=== Section Start ===
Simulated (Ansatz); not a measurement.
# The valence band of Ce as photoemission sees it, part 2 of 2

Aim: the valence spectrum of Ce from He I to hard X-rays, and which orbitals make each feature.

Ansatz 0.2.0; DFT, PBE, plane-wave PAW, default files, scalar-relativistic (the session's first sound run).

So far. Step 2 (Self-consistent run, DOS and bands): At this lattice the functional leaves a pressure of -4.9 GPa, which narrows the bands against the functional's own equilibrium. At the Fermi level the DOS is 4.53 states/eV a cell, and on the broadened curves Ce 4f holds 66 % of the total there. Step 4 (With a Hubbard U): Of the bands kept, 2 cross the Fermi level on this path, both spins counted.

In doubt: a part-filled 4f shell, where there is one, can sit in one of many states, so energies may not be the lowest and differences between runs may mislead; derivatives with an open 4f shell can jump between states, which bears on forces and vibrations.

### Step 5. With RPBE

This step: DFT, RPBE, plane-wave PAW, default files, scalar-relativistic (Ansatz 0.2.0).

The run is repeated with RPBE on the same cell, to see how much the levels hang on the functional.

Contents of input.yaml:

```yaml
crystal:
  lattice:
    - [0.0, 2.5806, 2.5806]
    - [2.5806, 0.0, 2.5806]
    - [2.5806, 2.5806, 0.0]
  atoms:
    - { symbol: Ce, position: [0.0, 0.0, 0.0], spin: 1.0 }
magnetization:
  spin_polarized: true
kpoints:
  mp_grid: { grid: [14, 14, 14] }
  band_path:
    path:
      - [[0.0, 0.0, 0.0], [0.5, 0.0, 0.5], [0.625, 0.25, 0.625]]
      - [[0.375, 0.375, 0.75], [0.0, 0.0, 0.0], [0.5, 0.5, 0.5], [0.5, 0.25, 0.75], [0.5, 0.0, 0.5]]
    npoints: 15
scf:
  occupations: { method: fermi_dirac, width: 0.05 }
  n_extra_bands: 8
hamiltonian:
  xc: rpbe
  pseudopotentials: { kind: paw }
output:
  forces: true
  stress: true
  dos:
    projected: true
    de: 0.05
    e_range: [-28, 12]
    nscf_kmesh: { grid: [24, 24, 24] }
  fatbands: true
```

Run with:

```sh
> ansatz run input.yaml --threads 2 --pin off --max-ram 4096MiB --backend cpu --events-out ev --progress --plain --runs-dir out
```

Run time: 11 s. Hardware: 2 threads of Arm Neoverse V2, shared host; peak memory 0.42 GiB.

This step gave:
=== Section End ===

§ Assigned task
Using only the listing above, restate exactly the lines from the line containing "In doubt: a" through the line containing "### Step 5. With RPBE", both included.

§ Expected answer
In doubt: a part-filled 4f shell, where there is one, can sit in one of many states, so energies may not be the lowest and differences between runs may mislead; derivatives with an open 4f shell can jump between states, which bears on forces and vibrations.

### Step 5. With RPBE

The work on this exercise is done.